Present the following data again exactly as it is shown.

□ □ □ □ □ □ □
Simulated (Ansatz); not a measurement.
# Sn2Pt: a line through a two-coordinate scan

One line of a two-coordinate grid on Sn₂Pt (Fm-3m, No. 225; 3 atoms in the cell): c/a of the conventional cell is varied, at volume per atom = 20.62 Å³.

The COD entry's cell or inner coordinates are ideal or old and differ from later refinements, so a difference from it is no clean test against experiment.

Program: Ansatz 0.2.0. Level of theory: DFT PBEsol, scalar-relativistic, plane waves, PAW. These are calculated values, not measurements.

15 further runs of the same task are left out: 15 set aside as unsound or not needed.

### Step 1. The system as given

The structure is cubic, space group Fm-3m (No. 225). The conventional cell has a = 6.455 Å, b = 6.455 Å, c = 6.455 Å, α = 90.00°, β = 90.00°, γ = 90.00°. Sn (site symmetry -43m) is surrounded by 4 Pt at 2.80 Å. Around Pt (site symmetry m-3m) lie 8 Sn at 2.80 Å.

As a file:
□ □ □ □ □ □ □

→ Written solution:
Simulated (Ansatz); not a measurement.
# Sn2Pt: a line through a two-coordinate scan

One line of a two-coordinate grid on Sn₂Pt (Fm-3m, No. 225; 3 atoms in the cell): c/a of the conventional cell is varied, at volume per atom = 20.62 Å³.

The COD entry's cell or inner coordinates are ideal or old and differ from later refinements, so a difference from it is no clean test against experiment.

Program: Ansatz 0.2.0. Level of theory: DFT PBEsol, scalar-relativistic, plane waves, PAW. These are calculated values, not measurements.

15 further runs of the same task are left out: 15 set aside as unsound or not needed.

### Step 1. The system as given

The structure is cubic, space group Fm-3m (No. 225). The conventional cell has a = 6.455 Å, b = 6.455 Å, c = 6.455 Å, α = 90.00°, β = 90.00°, γ = 90.00°. Sn (site symmetry -43m) is surrounded by 4 Pt at 2.80 Å. Around Pt (site symmetry m-3m) lie 8 Sn at 2.80 Å.

As a file:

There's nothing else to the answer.